+++
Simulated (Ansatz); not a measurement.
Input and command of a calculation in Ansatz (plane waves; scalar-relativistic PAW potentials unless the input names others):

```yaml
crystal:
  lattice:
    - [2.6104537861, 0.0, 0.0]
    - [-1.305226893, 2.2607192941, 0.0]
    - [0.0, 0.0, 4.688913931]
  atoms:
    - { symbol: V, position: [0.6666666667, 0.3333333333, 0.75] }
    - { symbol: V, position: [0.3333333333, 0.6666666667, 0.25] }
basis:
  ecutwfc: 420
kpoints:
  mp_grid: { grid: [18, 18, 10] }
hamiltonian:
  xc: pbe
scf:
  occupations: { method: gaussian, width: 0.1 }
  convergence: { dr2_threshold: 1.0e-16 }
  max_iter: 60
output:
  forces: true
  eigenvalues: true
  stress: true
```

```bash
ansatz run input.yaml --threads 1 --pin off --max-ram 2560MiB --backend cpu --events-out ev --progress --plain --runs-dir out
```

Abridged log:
+++

- Required action -
Every record above must be printed again exactly.

- Exercise response -
Simulated (Ansatz); not a measurement.
Input and command of a calculation in Ansatz (plane waves; scalar-relativistic PAW potentials unless the input names others):

```yaml
crystal:
  lattice:
    - [2.6104537861, 0.0, 0.0]
    - [-1.305226893, 2.2607192941, 0.0]
    - [0.0, 0.0, 4.688913931]
  atoms:
    - { symbol: V, position: [0.6666666667, 0.3333333333, 0.75] }
    - { symbol: V, position: [0.3333333333, 0.6666666667, 0.25] }
basis:
  ecutwfc: 420
kpoints:
  mp_grid: { grid: [18, 18, 10] }
hamiltonian:
  xc: pbe
scf:
  occupations: { method: gaussian, width: 0.1 }
  convergence: { dr2_threshold: 1.0e-16 }
  max_iter: 60
output:
  forces: true
  eigenvalues: true
  stress: true
```

```bash
ansatz run input.yaml --threads 1 --pin off --max-ram 2560MiB --backend cpu --events-out ev --progress --plain --runs-dir out
```

Abridged log:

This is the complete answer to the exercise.